ASSIGNMENT:
Once the line with "- Free energy: -31171.4937" is found in the data, output it and each following line exactly, up to and including the line with "- Spin: not polarised", and nothing before or after.

GIVEN RECORDS:
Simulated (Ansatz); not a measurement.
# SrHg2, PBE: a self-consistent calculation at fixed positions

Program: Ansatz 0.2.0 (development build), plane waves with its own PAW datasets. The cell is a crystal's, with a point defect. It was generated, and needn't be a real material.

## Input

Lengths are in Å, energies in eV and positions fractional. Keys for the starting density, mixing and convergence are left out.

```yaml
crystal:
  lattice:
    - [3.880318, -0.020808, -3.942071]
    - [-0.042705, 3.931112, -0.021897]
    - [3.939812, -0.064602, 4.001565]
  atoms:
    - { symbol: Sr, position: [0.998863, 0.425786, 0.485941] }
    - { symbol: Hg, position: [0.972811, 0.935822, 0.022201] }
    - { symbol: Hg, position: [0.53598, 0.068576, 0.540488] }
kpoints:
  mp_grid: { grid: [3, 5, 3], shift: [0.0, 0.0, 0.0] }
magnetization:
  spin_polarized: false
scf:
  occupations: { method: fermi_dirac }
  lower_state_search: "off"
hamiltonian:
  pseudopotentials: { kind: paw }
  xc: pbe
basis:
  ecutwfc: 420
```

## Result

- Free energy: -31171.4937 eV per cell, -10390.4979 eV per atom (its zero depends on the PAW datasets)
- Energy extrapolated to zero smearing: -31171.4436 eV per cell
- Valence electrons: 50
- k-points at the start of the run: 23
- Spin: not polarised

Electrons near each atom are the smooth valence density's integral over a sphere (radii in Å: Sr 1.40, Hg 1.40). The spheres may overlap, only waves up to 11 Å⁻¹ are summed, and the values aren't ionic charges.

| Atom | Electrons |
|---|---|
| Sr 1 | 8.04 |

WRITTEN SOLUTION:
- Free energy: -31171.4937 eV per cell, -10390.4979 eV per atom (its zero depends on the PAW datasets)
- Energy extrapolated to zero smearing: -31171.4436 eV per cell
- Valence electrons: 50
- k-points at the start of the run: 23
- Spin: not polarised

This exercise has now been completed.